__Data to examine__:
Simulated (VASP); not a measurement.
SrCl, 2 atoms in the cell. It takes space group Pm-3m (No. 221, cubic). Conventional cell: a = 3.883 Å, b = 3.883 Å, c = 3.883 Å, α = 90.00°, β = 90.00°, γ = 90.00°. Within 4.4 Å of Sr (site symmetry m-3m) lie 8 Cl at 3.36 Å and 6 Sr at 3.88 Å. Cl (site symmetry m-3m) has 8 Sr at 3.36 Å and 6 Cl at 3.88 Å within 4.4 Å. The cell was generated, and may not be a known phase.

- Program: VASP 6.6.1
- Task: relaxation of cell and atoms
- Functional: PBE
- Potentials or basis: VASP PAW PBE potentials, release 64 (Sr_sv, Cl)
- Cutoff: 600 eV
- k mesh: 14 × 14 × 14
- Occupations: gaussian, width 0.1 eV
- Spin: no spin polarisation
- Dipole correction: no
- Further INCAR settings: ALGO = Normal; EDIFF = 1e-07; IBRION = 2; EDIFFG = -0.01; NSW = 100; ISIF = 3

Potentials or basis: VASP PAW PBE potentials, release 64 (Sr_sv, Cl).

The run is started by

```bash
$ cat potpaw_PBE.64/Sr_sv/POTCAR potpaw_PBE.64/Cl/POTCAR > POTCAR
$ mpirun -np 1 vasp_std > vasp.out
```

__Assignment__: What's wanted is a faithful copy of each entry above.

__Response area__:
Simulated (VASP); not a measurement.
SrCl, 2 atoms in the cell. It takes space group Pm-3m (No. 221, cubic). Conventional cell: a = 3.883 Å, b = 3.883 Å, c = 3.883 Å, α = 90.00°, β = 90.00°, γ = 90.00°. Within 4.4 Å of Sr (site symmetry m-3m) lie 8 Cl at 3.36 Å and 6 Sr at 3.88 Å. Cl (site symmetry m-3m) has 8 Sr at 3.36 Å and 6 Cl at 3.88 Å within 4.4 Å. The cell was generated, and may not be a known phase.

- Program: VASP 6.6.1
- Task: relaxation of cell and atoms
- Functional: PBE
- Potentials or basis: VASP PAW PBE potentials, release 64 (Sr_sv, Cl)
- Cutoff: 600 eV
- k mesh: 14 × 14 × 14
- Occupations: gaussian, width 0.1 eV
- Spin: no spin polarisation
- Dipole correction: no
- Further INCAR settings: ALGO = Normal; EDIFF = 1e-07; IBRION = 2; EDIFFG = -0.01; NSW = 100; ISIF = 3

Potentials or basis: VASP PAW PBE potentials, release 64 (Sr_sv, Cl).

The run is started by

```bash
$ cat potpaw_PBE.64/Sr_sv/POTCAR potpaw_PBE.64/Cl/POTCAR > POTCAR
$ mpirun -np 1 vasp_std > vasp.out
```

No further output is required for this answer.